**REQUIRED ACTION:** What is needed here is an exact copy of all the entries below.

- Opening Delimiter -

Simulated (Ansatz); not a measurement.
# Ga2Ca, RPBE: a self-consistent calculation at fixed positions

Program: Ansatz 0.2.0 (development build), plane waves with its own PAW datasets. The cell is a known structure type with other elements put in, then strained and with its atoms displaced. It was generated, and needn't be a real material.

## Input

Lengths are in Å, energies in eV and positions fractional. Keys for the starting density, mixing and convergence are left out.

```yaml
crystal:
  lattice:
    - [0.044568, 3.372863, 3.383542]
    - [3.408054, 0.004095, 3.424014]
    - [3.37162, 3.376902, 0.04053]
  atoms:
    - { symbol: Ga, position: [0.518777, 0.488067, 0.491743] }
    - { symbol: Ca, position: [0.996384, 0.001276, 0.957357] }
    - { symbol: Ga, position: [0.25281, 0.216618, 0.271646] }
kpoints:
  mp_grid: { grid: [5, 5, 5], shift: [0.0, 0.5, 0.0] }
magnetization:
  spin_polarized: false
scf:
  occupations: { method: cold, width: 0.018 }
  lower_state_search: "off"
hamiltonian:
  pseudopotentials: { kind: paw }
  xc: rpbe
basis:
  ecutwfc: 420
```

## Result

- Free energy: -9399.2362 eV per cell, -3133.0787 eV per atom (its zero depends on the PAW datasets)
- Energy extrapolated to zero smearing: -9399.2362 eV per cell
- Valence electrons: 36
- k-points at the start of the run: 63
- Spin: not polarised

- Closing Delimiter -

**EXERCISE OUTPUT:**
Simulated (Ansatz); not a measurement.
# Ga2Ca, RPBE: a self-consistent calculation at fixed positions

Program: Ansatz 0.2.0 (development build), plane waves with its own PAW datasets. The cell is a known structure type with other elements put in, then strained and with its atoms displaced. It was generated, and needn't be a real material.

## Input

Lengths are in Å, energies in eV and positions fractional. Keys for the starting density, mixing and convergence are left out.

```yaml
crystal:
  lattice:
    - [0.044568, 3.372863, 3.383542]
    - [3.408054, 0.004095, 3.424014]
    - [3.37162, 3.376902, 0.04053]
  atoms:
    - { symbol: Ga, position: [0.518777, 0.488067, 0.491743] }
    - { symbol: Ca, position: [0.996384, 0.001276, 0.957357] }
    - { symbol: Ga, position: [0.25281, 0.216618, 0.271646] }
kpoints:
  mp_grid: { grid: [5, 5, 5], shift: [0.0, 0.5, 0.0] }
magnetization:
  spin_polarized: false
scf:
  occupations: { method: cold, width: 0.018 }
  lower_state_search: "off"
hamiltonian:
  pseudopotentials: { kind: paw }
  xc: rpbe
basis:
  ecutwfc: 420
```

## Result

- Free energy: -9399.2362 eV per cell, -3133.0787 eV per atom (its zero depends on the PAW datasets)
- Energy extrapolated to zero smearing: -9399.2362 eV per cell
- Valence electrons: 36
- k-points at the start of the run: 63
- Spin: not polarised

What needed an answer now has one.